ACTION ITEM
Write out exactly the lines from the first line of the records below through the line that contains "The picture is", and stop there.

[INFORMATION Boundary: Start]
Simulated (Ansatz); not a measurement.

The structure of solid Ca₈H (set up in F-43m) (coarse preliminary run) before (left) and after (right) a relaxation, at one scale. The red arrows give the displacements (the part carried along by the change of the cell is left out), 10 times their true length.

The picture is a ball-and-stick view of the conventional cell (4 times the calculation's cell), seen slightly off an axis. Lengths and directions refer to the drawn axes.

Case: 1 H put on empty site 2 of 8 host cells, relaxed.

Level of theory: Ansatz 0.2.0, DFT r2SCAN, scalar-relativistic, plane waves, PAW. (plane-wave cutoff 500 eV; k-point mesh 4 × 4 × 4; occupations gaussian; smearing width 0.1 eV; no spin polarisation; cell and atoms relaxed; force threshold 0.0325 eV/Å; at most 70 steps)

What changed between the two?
[INFORMATION Boundary: End]

REPLY
Simulated (Ansatz); not a measurement.

The structure of solid Ca₈H (set up in F-43m) (coarse preliminary run) before (left) and after (right) a relaxation, at one scale. The red arrows give the displacements (the part carried along by the change of the cell is left out), 10 times their true length.

The picture is a ball-and-stick view of the conventional cell (4 times the calculation's cell), seen slightly off an axis. Lengths and directions refer to the drawn axes.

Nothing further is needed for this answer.